================================
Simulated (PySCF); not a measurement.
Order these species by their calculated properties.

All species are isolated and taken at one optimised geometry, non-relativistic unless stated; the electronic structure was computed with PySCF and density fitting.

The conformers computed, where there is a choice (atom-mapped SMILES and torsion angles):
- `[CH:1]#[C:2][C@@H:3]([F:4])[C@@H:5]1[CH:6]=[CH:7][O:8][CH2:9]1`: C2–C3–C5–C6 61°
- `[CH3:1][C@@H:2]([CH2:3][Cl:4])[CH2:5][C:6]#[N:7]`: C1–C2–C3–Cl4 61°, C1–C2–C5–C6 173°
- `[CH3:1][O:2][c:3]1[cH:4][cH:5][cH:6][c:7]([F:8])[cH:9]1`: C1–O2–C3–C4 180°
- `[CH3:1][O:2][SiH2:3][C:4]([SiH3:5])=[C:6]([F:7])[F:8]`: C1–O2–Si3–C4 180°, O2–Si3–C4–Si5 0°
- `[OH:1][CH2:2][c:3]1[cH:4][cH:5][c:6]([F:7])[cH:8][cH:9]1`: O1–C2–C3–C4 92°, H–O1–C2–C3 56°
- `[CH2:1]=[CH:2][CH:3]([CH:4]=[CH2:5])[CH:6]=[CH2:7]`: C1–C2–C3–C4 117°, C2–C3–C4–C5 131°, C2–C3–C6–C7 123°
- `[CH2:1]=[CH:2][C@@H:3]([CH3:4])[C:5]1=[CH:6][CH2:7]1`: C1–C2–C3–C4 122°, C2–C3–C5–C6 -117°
================================

◆ Work task
Return exactly the lines that run from the top of the listing above to the line containing "The conformers computed, where", please, keeping both end lines and leaving out everything else.

◆ Written reply
Simulated (PySCF); not a measurement.
Order these species by their calculated properties.

All species are isolated and taken at one optimised geometry, non-relativistic unless stated; the electronic structure was computed with PySCF and density fitting.

The conformers computed, where there is a choice (atom-mapped SMILES and torsion angles):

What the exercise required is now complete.